Assignment |
Repeat each record word for word. Leave nothing out.

Records shown |
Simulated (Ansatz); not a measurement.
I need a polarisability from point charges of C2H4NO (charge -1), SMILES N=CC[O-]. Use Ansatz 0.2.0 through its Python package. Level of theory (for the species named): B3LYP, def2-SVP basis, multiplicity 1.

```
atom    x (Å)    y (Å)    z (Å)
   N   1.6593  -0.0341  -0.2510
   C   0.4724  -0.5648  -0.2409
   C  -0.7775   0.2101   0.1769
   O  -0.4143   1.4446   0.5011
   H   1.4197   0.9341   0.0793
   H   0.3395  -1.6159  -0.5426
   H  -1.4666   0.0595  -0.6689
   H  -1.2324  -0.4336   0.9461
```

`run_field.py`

Written reply |
Simulated (Ansatz); not a measurement.
I need a polarisability from point charges of C2H4NO (charge -1), SMILES N=CC[O-]. Use Ansatz 0.2.0 through its Python package. Level of theory (for the species named): B3LYP, def2-SVP basis, multiplicity 1.

```
atom    x (Å)    y (Å)    z (Å)
   N   1.6593  -0.0341  -0.2510
   C   0.4724  -0.5648  -0.2409
   C  -0.7775   0.2101   0.1769
   O  -0.4143   1.4446   0.5011
   H   1.4197   0.9341   0.0793
   H   0.3395  -1.6159  -0.5426
   H  -1.4666   0.0595  -0.6689
   H  -1.2324  -0.4336   0.9461
```

`run_field.py`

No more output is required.